- Required action -
Retype verbatim the lines of the listing, from the very first through the line with "(θ (°), log₁₀".

== Segment start ==
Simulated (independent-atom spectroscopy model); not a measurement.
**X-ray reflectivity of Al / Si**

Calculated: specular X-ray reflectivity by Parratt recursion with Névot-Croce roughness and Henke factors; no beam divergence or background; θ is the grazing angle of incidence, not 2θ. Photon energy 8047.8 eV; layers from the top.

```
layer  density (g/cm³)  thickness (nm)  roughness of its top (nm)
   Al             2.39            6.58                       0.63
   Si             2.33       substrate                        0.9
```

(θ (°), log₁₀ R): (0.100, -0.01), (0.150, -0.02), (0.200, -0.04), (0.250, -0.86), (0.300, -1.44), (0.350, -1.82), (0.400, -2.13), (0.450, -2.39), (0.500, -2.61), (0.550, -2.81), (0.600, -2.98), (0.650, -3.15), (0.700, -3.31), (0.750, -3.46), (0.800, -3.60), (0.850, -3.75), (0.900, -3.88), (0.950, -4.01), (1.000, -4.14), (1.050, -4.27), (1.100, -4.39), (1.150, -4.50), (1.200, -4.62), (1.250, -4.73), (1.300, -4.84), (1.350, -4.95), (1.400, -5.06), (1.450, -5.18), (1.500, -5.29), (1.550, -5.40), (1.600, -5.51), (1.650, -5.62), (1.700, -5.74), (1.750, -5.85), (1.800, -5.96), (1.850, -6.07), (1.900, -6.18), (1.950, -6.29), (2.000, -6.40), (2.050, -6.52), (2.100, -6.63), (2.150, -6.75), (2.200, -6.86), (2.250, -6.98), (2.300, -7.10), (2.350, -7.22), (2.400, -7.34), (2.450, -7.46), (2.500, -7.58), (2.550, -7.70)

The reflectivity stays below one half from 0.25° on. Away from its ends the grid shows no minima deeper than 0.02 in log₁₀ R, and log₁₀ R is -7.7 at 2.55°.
== Segment end ==

- Exercise output -
Simulated (independent-atom spectroscopy model); not a measurement.
**X-ray reflectivity of Al / Si**

Calculated: specular X-ray reflectivity by Parratt recursion with Névot-Croce roughness and Henke factors; no beam divergence or background; θ is the grazing angle of incidence, not 2θ. Photon energy 8047.8 eV; layers from the top.

```
layer  density (g/cm³)  thickness (nm)  roughness of its top (nm)
   Al             2.39            6.58                       0.63
   Si             2.33       substrate                        0.9
```

(θ (°), log₁₀ R): (0.100, -0.01), (0.150, -0.02), (0.200, -0.04), (0.250, -0.86), (0.300, -1.44), (0.350, -1.82), (0.400, -2.13), (0.450, -2.39), (0.500, -2.61), (0.550, -2.81), (0.600, -2.98), (0.650, -3.15), (0.700, -3.31), (0.750, -3.46), (0.800, -3.60), (0.850, -3.75), (0.900, -3.88), (0.950, -4.01), (1.000, -4.14), (1.050, -4.27), (1.100, -4.39), (1.150, -4.50), (1.200, -4.62), (1.250, -4.73), (1.300, -4.84), (1.350, -4.95), (1.400, -5.06), (1.450, -5.18), (1.500, -5.29), (1.550, -5.40), (1.600, -5.51), (1.650, -5.62), (1.700, -5.74), (1.750, -5.85), (1.800, -5.96), (1.850, -6.07), (1.900, -6.18), (1.950, -6.29), (2.000, -6.40), (2.050, -6.52), (2.100, -6.63), (2.150, -6.75), (2.200, -6.86), (2.250, -6.98), (2.300, -7.10), (2.350, -7.22), (2.400, -7.34), (2.450, -7.46), (2.500, -7.58), (2.550, -7.70)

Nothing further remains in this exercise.